--- Source information Enclosed Below ---

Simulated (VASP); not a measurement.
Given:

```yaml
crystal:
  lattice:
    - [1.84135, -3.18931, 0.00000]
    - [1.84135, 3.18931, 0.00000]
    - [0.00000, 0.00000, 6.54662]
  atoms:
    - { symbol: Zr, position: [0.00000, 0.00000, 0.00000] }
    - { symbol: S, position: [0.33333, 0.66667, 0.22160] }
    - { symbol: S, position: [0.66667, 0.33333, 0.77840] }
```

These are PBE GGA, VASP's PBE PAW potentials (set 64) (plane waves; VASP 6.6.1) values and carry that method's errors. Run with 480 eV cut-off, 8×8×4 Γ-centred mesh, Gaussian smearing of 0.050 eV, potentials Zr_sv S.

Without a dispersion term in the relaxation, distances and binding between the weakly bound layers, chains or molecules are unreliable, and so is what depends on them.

--- End of Enclosed Source information ---

_Brief_: A verbatim copy of every entry is needed.

_Written reply_:
Simulated (VASP); not a measurement.
Given:

```yaml
crystal:
  lattice:
    - [1.84135, -3.18931, 0.00000]
    - [1.84135, 3.18931, 0.00000]
    - [0.00000, 0.00000, 6.54662]
  atoms:
    - { symbol: Zr, position: [0.00000, 0.00000, 0.00000] }
    - { symbol: S, position: [0.33333, 0.66667, 0.22160] }
    - { symbol: S, position: [0.66667, 0.33333, 0.77840] }
```

These are PBE GGA, VASP's PBE PAW potentials (set 64) (plane waves; VASP 6.6.1) values and carry that method's errors. Run with 480 eV cut-off, 8×8×4 Γ-centred mesh, Gaussian smearing of 0.050 eV, potentials Zr_sv S.

Without a dispersion term in the relaxation, distances and binding between the weakly bound layers, chains or molecules are unreliable, and so is what depends on them.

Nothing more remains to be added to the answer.